> Requirement:
Print every line of the material exactly.

:: Entries shown ::

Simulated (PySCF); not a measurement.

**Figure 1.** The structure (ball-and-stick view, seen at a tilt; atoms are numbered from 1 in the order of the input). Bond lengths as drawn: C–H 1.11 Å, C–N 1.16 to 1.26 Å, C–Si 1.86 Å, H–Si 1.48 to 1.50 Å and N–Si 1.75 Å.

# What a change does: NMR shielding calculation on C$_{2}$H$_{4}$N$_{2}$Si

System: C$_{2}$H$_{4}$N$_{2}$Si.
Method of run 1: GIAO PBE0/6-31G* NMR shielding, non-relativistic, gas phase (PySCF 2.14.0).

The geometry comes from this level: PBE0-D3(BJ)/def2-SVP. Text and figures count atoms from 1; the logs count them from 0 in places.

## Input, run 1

:::

> Response box:
Simulated (PySCF); not a measurement.

**Figure 1.** The structure (ball-and-stick view, seen at a tilt; atoms are numbered from 1 in the order of the input). Bond lengths as drawn: C–H 1.11 Å, C–N 1.16 to 1.26 Å, C–Si 1.86 Å, H–Si 1.48 to 1.50 Å and N–Si 1.75 Å.

# What a change does: NMR shielding calculation on C$_{2}$H$_{4}$N$_{2}$Si

System: C$_{2}$H$_{4}$N$_{2}$Si.
Method of run 1: GIAO PBE0/6-31G* NMR shielding, non-relativistic, gas phase (PySCF 2.14.0).

The geometry comes from this level: PBE0-D3(BJ)/def2-SVP. Text and figures count atoms from 1; the logs count them from 0 in places.

## Input, run 1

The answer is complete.